**Assignment**
Nothing may be dropped or added when the entries below are copied.

···

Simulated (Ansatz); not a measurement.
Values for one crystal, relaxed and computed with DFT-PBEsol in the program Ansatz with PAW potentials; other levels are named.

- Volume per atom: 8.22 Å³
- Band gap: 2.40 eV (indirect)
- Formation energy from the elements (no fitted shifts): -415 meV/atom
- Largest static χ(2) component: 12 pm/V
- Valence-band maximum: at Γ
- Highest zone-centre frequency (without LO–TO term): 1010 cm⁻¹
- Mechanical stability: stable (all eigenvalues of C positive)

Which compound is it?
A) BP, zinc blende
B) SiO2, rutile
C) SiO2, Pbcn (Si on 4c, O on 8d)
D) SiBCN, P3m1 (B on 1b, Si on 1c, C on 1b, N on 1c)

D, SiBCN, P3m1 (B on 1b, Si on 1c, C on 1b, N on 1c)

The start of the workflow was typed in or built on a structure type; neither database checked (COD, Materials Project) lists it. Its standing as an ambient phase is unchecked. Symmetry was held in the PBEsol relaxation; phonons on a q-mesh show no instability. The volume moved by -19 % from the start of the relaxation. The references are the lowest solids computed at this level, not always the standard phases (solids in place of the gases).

···

**Task solution**
Simulated (Ansatz); not a measurement.
Values for one crystal, relaxed and computed with DFT-PBEsol in the program Ansatz with PAW potentials; other levels are named.

- Volume per atom: 8.22 Å³
- Band gap: 2.40 eV (indirect)
- Formation energy from the elements (no fitted shifts): -415 meV/atom
- Largest static χ(2) component: 12 pm/V
- Valence-band maximum: at Γ
- Highest zone-centre frequency (without LO–TO term): 1010 cm⁻¹
- Mechanical stability: stable (all eigenvalues of C positive)

Which compound is it?
A) BP, zinc blende
B) SiO2, rutile
C) SiO2, Pbcn (Si on 4c, O on 8d)
D) SiBCN, P3m1 (B on 1b, Si on 1c, C on 1b, N on 1c)

D, SiBCN, P3m1 (B on 1b, Si on 1c, C on 1b, N on 1c)

The start of the workflow was typed in or built on a structure type; neither database checked (COD, Materials Project) lists it. Its standing as an ambient phase is unchecked. Symmetry was held in the PBEsol relaxation; phonons on a q-mesh show no instability. The volume moved by -19 % from the start of the relaxation. The references are the lowest solids computed at this level, not always the standard phases (solids in place of the gases).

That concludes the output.